» Extracted entries:
------------------------------------------------

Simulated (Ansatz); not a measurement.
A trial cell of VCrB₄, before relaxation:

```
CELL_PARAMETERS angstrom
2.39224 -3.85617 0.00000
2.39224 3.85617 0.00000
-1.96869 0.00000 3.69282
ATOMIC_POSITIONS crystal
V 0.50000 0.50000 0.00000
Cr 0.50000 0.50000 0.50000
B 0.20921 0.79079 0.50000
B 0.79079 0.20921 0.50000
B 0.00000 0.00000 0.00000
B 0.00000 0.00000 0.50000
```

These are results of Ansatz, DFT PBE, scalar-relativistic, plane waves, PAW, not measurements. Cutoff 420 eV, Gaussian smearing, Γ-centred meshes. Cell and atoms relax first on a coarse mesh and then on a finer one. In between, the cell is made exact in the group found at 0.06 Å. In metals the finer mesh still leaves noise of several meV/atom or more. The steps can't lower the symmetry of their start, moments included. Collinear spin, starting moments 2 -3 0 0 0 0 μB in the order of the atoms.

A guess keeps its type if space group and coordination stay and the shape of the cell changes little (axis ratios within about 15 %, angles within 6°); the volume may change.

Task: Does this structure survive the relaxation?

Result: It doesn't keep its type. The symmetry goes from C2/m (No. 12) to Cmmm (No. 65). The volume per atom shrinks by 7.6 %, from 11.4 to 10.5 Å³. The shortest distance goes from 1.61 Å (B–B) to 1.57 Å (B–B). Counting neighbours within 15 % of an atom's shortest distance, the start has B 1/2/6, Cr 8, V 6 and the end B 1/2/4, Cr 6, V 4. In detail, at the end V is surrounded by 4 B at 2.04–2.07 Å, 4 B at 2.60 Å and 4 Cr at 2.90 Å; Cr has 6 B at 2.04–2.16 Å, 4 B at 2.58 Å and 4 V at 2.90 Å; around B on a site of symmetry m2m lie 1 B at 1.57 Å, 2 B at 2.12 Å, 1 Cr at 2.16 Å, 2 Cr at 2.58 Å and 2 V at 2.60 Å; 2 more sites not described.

------------------------------------------------

» Required action:
Beginning with the first line of the entries, repeat each line exactly until you have reproduced the one containing "These are results", and add nothing further.

» Task result:
Simulated (Ansatz); not a measurement.
A trial cell of VCrB₄, before relaxation:

```
CELL_PARAMETERS angstrom
2.39224 -3.85617 0.00000
2.39224 3.85617 0.00000
-1.96869 0.00000 3.69282
ATOMIC_POSITIONS crystal
V 0.50000 0.50000 0.00000
Cr 0.50000 0.50000 0.50000
B 0.20921 0.79079 0.50000
B 0.79079 0.20921 0.50000
B 0.00000 0.00000 0.00000
B 0.00000 0.00000 0.50000
```

These are results of Ansatz, DFT PBE, scalar-relativistic, plane waves, PAW, not measurements. Cutoff 420 eV, Gaussian smearing, Γ-centred meshes. Cell and atoms relax first on a coarse mesh and then on a finer one. In between, the cell is made exact in the group found at 0.06 Å. In metals the finer mesh still leaves noise of several meV/atom or more. The steps can't lower the symmetry of their start, moments included. Collinear spin, starting moments 2 -3 0 0 0 0 μB in the order of the atoms.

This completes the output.